*** EXTRACTED ENTRIES ***

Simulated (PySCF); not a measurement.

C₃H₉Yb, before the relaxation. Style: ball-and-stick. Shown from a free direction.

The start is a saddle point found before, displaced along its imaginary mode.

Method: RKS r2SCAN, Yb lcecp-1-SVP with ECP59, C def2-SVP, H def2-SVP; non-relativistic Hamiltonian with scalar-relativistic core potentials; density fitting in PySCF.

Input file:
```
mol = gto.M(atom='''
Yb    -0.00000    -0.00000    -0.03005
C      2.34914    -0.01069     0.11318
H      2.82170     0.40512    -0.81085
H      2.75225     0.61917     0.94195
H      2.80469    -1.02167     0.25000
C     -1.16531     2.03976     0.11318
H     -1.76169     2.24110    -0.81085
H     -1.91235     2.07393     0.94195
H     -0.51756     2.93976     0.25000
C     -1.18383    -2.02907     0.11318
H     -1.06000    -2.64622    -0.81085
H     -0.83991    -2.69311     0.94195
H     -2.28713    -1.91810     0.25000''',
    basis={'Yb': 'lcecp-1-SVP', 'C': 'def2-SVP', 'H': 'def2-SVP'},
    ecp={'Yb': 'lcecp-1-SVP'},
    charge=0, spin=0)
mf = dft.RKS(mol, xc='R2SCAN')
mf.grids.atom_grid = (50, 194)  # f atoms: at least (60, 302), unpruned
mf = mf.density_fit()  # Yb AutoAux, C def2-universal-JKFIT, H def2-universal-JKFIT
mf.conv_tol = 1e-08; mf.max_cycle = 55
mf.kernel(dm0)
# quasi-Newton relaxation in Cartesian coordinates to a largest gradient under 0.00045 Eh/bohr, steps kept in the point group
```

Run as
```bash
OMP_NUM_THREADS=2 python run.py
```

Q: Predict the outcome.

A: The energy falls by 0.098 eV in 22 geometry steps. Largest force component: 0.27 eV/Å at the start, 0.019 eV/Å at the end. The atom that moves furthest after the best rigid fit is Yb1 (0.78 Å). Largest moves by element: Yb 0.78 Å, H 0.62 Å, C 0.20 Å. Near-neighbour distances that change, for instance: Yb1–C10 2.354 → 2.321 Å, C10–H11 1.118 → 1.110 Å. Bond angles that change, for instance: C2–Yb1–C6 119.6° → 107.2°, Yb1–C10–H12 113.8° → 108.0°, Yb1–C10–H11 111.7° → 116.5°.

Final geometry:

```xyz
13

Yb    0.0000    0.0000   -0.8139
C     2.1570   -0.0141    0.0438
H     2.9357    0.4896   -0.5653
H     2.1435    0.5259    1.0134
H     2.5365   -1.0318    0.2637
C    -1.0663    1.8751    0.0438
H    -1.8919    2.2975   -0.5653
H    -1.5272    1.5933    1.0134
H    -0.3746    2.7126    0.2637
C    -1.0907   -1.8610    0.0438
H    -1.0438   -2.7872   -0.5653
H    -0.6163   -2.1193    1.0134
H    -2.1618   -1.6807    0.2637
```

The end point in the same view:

*** End of EXTRACTED ENTRIES ***

● EXERCISE:
Of the entries above, transcribe exactly those lines that fall between the line containing "Method: RKS r2SCAN, Yb" and the line containing "Q: Predict the outcome.", together with those two lines.

● EXERCISE ANSWER:
Method: RKS r2SCAN, Yb lcecp-1-SVP with ECP59, C def2-SVP, H def2-SVP; non-relativistic Hamiltonian with scalar-relativistic core potentials; density fitting in PySCF.

Input file:
```
mol = gto.M(atom='''
Yb    -0.00000    -0.00000    -0.03005
C      2.34914    -0.01069     0.11318
H      2.82170     0.40512    -0.81085
H      2.75225     0.61917     0.94195
H      2.80469    -1.02167     0.25000
C     -1.16531     2.03976     0.11318
H     -1.76169     2.24110    -0.81085
H     -1.91235     2.07393     0.94195
H     -0.51756     2.93976     0.25000
C     -1.18383    -2.02907     0.11318
H     -1.06000    -2.64622    -0.81085
H     -0.83991    -2.69311     0.94195
H     -2.28713    -1.91810     0.25000''',
    basis={'Yb': 'lcecp-1-SVP', 'C': 'def2-SVP', 'H': 'def2-SVP'},
    ecp={'Yb': 'lcecp-1-SVP'},
    charge=0, spin=0)
mf = dft.RKS(mol, xc='R2SCAN')
mf.grids.atom_grid = (50, 194)  # f atoms: at least (60, 302), unpruned
mf = mf.density_fit()  # Yb AutoAux, C def2-universal-JKFIT, H def2-universal-JKFIT
mf.conv_tol = 1e-08; mf.max_cycle = 55
mf.kernel(dm0)
# quasi-Newton relaxation in Cartesian coordinates to a largest gradient under 0.00045 Eh/bohr, steps kept in the point group
```

Run as
```bash
OMP_NUM_THREADS=2 python run.py
```

Q: Predict the outcome.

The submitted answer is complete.